◆ Brief
From the opening line of the records through the line bearing "estimate is asked.)", set down every line exactly.

◆ Given data
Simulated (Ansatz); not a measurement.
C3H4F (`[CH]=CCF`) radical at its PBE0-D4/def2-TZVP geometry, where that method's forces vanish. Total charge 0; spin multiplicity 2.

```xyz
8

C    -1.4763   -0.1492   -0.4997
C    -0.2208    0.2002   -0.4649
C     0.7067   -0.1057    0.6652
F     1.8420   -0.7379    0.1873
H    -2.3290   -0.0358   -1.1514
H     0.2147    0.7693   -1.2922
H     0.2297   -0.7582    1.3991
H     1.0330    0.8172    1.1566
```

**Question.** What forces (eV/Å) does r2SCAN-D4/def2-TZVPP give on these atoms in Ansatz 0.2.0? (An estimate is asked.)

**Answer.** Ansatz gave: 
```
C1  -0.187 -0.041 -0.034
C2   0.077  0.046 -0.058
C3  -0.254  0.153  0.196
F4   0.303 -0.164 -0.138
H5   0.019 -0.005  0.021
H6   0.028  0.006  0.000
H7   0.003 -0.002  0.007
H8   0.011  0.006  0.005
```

◆ Response area
Simulated (Ansatz); not a measurement.
C3H4F (`[CH]=CCF`) radical at its PBE0-D4/def2-TZVP geometry, where that method's forces vanish. Total charge 0; spin multiplicity 2.

```xyz
8

C    -1.4763   -0.1492   -0.4997
C    -0.2208    0.2002   -0.4649
C     0.7067   -0.1057    0.6652
F     1.8420   -0.7379    0.1873
H    -2.3290   -0.0358   -1.1514
H     0.2147    0.7693   -1.2922
H     0.2297   -0.7582    1.3991
H     1.0330    0.8172    1.1566
```

**Question.** What forces (eV/Å) does r2SCAN-D4/def2-TZVPP give on these atoms in Ansatz 0.2.0? (An estimate is asked.)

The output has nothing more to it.